####

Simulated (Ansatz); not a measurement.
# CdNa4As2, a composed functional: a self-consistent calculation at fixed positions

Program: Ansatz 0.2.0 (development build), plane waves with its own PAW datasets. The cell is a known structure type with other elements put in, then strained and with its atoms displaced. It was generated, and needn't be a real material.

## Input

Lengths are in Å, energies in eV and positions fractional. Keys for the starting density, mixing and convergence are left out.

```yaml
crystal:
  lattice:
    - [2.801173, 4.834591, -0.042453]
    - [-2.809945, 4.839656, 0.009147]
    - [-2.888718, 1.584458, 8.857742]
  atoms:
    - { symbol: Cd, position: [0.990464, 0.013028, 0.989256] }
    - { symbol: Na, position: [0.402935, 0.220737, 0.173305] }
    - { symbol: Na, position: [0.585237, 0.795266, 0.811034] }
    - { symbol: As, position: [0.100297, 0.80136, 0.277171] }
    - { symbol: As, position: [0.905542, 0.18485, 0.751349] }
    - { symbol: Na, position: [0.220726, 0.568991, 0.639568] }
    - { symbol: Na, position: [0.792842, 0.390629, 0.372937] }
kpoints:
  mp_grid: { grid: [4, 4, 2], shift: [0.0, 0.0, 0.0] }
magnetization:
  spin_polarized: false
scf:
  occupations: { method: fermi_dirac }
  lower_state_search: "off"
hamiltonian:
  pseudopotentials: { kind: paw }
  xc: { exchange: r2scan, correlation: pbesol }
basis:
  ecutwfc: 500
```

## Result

####

Activity: Please write out the data again exactly as it stands.

Response area:
Simulated (Ansatz); not a measurement.
# CdNa4As2, a composed functional: a self-consistent calculation at fixed positions

Program: Ansatz 0.2.0 (development build), plane waves with its own PAW datasets. The cell is a known structure type with other elements put in, then strained and with its atoms displaced. It was generated, and needn't be a real material.

## Input

Lengths are in Å, energies in eV and positions fractional. Keys for the starting density, mixing and convergence are left out.

```yaml
crystal:
  lattice:
    - [2.801173, 4.834591, -0.042453]
    - [-2.809945, 4.839656, 0.009147]
    - [-2.888718, 1.584458, 8.857742]
  atoms:
    - { symbol: Cd, position: [0.990464, 0.013028, 0.989256] }
    - { symbol: Na, position: [0.402935, 0.220737, 0.173305] }
    - { symbol: Na, position: [0.585237, 0.795266, 0.811034] }
    - { symbol: As, position: [0.100297, 0.80136, 0.277171] }
    - { symbol: As, position: [0.905542, 0.18485, 0.751349] }
    - { symbol: Na, position: [0.220726, 0.568991, 0.639568] }
    - { symbol: Na, position: [0.792842, 0.390629, 0.372937] }
kpoints:
  mp_grid: { grid: [4, 4, 2], shift: [0.0, 0.0, 0.0] }
magnetization:
  spin_polarized: false
scf:
  occupations: { method: fermi_dirac }
  lower_state_search: "off"
hamiltonian:
  pseudopotentials: { kind: paw }
  xc: { exchange: r2scan, correlation: pbesol }
basis:
  ecutwfc: 500
```

## Result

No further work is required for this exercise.